- **DATA RECORDS**:
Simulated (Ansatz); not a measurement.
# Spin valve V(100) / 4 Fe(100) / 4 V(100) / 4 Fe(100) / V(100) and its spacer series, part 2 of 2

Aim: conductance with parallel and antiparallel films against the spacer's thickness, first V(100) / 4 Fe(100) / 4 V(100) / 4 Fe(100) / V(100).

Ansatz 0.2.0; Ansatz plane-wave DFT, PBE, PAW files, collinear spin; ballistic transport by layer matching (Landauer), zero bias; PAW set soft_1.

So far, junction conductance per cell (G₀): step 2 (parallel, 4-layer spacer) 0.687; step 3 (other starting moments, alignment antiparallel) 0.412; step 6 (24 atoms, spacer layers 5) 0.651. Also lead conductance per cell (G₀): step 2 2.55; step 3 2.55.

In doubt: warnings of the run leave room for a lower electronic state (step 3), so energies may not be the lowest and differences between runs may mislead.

- **BRIEF**:
Extract each record, keeping it identical to the original.

- **WORKED SOLUTION**:
Simulated (Ansatz); not a measurement.
# Spin valve V(100) / 4 Fe(100) / 4 V(100) / 4 Fe(100) / V(100) and its spacer series, part 2 of 2

Aim: conductance with parallel and antiparallel films against the spacer's thickness, first V(100) / 4 Fe(100) / 4 V(100) / 4 Fe(100) / V(100).

Ansatz 0.2.0; Ansatz plane-wave DFT, PBE, PAW files, collinear spin; ballistic transport by layer matching (Landauer), zero bias; PAW set soft_1.

So far, junction conductance per cell (G₀): step 2 (parallel, 4-layer spacer) 0.687; step 3 (other starting moments, alignment antiparallel) 0.412; step 6 (24 atoms, spacer layers 5) 0.651. Also lead conductance per cell (G₀): step 2 2.55; step 3 2.55.

In doubt: warnings of the run leave room for a lower electronic state (step 3), so energies may not be the lowest and differences between runs may mislead.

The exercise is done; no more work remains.